── INFORMATION PROVIDED

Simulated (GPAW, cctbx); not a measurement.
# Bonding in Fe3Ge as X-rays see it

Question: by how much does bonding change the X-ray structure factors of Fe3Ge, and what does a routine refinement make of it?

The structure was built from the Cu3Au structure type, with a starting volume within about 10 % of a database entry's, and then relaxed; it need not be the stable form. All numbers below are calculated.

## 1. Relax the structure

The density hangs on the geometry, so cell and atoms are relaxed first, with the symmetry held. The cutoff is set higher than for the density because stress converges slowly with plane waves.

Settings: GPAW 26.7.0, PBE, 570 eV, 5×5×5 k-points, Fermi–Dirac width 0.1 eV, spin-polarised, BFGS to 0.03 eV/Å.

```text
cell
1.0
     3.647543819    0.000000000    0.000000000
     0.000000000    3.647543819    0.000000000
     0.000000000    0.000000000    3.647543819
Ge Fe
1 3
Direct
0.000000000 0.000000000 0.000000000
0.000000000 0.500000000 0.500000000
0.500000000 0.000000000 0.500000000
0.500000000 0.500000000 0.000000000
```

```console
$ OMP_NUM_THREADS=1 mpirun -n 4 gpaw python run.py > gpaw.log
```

────

BRIEF ▸
Restate the entries. Match them exactly.

ANSWER AREA ▸
Simulated (GPAW, cctbx); not a measurement.
# Bonding in Fe3Ge as X-rays see it

Question: by how much does bonding change the X-ray structure factors of Fe3Ge, and what does a routine refinement make of it?

The structure was built from the Cu3Au structure type, with a starting volume within about 10 % of a database entry's, and then relaxed; it need not be the stable form. All numbers below are calculated.

## 1. Relax the structure

The density hangs on the geometry, so cell and atoms are relaxed first, with the symmetry held. The cutoff is set higher than for the density because stress converges slowly with plane waves.

Settings: GPAW 26.7.0, PBE, 570 eV, 5×5×5 k-points, Fermi–Dirac width 0.1 eV, spin-polarised, BFGS to 0.03 eV/Å.

```text
cell
1.0
     3.647543819    0.000000000    0.000000000
     0.000000000    3.647543819    0.000000000
     0.000000000    0.000000000    3.647543819
Ge Fe
1 3
Direct
0.000000000 0.000000000 0.000000000
0.000000000 0.500000000 0.500000000
0.500000000 0.000000000 0.500000000
0.500000000 0.500000000 0.000000000
```

```console
$ OMP_NUM_THREADS=1 mpirun -n 4 gpaw python run.py > gpaw.log
```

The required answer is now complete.